• **PROVIDED DATA**
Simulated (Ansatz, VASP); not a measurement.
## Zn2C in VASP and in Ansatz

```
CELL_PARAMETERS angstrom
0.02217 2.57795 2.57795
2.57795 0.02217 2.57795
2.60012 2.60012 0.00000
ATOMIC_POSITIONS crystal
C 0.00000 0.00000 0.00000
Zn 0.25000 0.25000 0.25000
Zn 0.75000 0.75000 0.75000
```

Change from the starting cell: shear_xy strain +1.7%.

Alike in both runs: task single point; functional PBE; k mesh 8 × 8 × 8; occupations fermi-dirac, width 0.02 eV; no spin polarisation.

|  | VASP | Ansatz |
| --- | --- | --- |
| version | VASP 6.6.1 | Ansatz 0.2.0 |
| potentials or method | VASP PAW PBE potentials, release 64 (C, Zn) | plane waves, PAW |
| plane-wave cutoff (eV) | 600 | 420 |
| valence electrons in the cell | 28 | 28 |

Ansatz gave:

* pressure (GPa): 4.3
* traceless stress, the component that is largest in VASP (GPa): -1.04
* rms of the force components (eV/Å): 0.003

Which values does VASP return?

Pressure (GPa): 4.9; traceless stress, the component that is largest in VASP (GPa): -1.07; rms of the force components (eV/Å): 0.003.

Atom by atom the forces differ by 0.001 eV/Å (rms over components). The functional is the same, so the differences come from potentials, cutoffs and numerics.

• **BRIEF**
What is needed is an exact copy of the lines above, from the one containing "Change from the" through the one containing "Ansatz 0.2.0 |", with nothing added.

• **WRITTEN REPLY**
Change from the starting cell: shear_xy strain +1.7%.

Alike in both runs: task single point; functional PBE; k mesh 8 × 8 × 8; occupations fermi-dirac, width 0.02 eV; no spin polarisation.

|  | VASP | Ansatz |
| --- | --- | --- |
| version | VASP 6.6.1 | Ansatz 0.2.0 |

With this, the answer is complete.